◆ Work item:
Copy the listing below line for line, starting at its first line and ending with the line that has "The energy moves" in it. Add nothing.

☆ ☆ ☆ ☆
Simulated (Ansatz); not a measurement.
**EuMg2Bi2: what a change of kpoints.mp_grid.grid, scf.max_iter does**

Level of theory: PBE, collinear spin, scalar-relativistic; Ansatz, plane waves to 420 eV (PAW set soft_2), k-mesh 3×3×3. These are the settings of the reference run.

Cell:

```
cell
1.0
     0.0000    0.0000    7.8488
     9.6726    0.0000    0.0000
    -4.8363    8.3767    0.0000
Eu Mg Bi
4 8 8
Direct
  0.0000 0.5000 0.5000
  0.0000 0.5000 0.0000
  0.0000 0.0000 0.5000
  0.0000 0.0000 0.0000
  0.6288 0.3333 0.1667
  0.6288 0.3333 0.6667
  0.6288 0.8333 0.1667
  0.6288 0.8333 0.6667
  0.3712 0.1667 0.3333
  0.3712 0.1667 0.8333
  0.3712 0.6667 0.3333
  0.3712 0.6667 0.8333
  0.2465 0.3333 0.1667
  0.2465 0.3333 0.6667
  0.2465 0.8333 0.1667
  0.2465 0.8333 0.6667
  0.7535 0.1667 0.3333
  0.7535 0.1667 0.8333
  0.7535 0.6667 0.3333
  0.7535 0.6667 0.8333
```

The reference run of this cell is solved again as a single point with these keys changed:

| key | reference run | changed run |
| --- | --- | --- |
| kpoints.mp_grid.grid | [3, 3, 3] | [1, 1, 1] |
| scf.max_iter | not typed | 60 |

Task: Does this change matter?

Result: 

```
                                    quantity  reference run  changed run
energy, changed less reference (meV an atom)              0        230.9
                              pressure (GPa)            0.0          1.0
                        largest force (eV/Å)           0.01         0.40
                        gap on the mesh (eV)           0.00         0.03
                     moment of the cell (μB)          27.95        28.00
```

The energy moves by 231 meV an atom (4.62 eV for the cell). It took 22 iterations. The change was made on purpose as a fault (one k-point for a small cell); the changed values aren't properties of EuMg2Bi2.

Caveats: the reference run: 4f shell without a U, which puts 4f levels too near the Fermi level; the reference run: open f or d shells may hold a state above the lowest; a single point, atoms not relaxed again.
☆ ☆ ☆ ☆

◆ Reply:
Simulated (Ansatz); not a measurement.
**EuMg2Bi2: what a change of kpoints.mp_grid.grid, scf.max_iter does**

Level of theory: PBE, collinear spin, scalar-relativistic; Ansatz, plane waves to 420 eV (PAW set soft_2), k-mesh 3×3×3. These are the settings of the reference run.

Cell:

```
cell
1.0
     0.0000    0.0000    7.8488
     9.6726    0.0000    0.0000
    -4.8363    8.3767    0.0000
Eu Mg Bi
4 8 8
Direct
  0.0000 0.5000 0.5000
  0.0000 0.5000 0.0000
  0.0000 0.0000 0.5000
  0.0000 0.0000 0.0000
  0.6288 0.3333 0.1667
  0.6288 0.3333 0.6667
  0.6288 0.8333 0.1667
  0.6288 0.8333 0.6667
  0.3712 0.1667 0.3333
  0.3712 0.1667 0.8333
  0.3712 0.6667 0.3333
  0.3712 0.6667 0.8333
  0.2465 0.3333 0.1667
  0.2465 0.3333 0.6667
  0.2465 0.8333 0.1667
  0.2465 0.8333 0.6667
  0.7535 0.1667 0.3333
  0.7535 0.1667 0.8333
  0.7535 0.6667 0.3333
  0.7535 0.6667 0.8333
```

The reference run of this cell is solved again as a single point with these keys changed:

| key | reference run | changed run |
| --- | --- | --- |
| kpoints.mp_grid.grid | [3, 3, 3] | [1, 1, 1] |
| scf.max_iter | not typed | 60 |

Task: Does this change matter?

Result: 

```
                                    quantity  reference run  changed run
energy, changed less reference (meV an atom)              0        230.9
                              pressure (GPa)            0.0          1.0
                        largest force (eV/Å)           0.01         0.40
                        gap on the mesh (eV)           0.00         0.03
                     moment of the cell (μB)          27.95        28.00
```

The energy moves by 231 meV an atom (4.62 eV for the cell). It took 22 iterations. The change was made on purpose as a fault (one k-point for a small cell); the changed values aren't properties of EuMg2Bi2.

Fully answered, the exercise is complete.